TASK ITEM: A single stretch of the material below is to be transcribed exactly, starting at the line with "617.7 | -80.66 |" and ending after the line with "- 600, ΔH° (kJ): 775.5".

PROVIDED MATERIAL:
----------------
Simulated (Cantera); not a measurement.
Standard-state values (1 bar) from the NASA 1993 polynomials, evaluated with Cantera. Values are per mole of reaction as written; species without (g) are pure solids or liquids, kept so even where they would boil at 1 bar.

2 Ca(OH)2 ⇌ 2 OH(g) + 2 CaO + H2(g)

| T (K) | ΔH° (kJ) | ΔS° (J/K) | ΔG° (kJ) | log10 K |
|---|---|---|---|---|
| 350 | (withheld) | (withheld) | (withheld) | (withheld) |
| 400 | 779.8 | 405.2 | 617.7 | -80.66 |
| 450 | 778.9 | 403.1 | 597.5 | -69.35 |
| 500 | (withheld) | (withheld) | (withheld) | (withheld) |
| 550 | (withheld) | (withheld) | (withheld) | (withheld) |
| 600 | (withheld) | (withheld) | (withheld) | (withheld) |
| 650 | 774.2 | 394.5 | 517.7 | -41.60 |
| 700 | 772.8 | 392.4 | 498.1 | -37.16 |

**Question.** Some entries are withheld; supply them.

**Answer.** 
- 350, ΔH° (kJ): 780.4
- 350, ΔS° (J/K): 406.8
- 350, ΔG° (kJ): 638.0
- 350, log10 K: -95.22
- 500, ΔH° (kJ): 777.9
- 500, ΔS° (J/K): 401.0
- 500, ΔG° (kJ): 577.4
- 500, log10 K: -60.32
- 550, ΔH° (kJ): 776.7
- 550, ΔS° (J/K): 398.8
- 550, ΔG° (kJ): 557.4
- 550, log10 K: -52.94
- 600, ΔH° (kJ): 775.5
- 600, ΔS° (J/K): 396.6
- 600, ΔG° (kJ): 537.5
----------------

RESPONSE AREA:
| 400 | 779.8 | 405.2 | 617.7 | -80.66 |
| 450 | 778.9 | 403.1 | 597.5 | -69.35 |
| 500 | (withheld) | (withheld) | (withheld) | (withheld) |
| 550 | (withheld) | (withheld) | (withheld) | (withheld) |
| 600 | (withheld) | (withheld) | (withheld) | (withheld) |
| 650 | 774.2 | 394.5 | 517.7 | -41.60 |
| 700 | 772.8 | 392.4 | 498.1 | -37.16 |

**Question.** Some entries are withheld; supply them.

**Answer.** 
- 350, ΔH° (kJ): 780.4
- 350, ΔS° (J/K): 406.8
- 350, ΔG° (kJ): 638.0
- 350, log10 K: -95.22
- 500, ΔH° (kJ): 777.9
- 500, ΔS° (J/K): 401.0
- 500, ΔG° (kJ): 577.4
- 500, log10 K: -60.32
- 550, ΔH° (kJ): 776.7
- 550, ΔS° (J/K): 398.8
- 550, ΔG° (kJ): 557.4
- 550, log10 K: -52.94
- 600, ΔH° (kJ): 775.5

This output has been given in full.